* [Work instruction]
Return the full set of entries exactly. Omit none.

==== Entries provided

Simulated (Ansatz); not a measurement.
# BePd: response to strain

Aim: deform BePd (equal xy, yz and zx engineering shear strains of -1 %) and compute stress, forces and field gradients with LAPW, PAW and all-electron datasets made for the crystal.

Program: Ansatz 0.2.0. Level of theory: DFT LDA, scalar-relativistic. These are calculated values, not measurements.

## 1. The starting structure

========

* [Written solution]
Simulated (Ansatz); not a measurement.
# BePd: response to strain

Aim: deform BePd (equal xy, yz and zx engineering shear strains of -1 %) and compute stress, forces and field gradients with LAPW, PAW and all-electron datasets made for the crystal.

Program: Ansatz 0.2.0. Level of theory: DFT LDA, scalar-relativistic. These are calculated values, not measurements.

## 1. The starting structure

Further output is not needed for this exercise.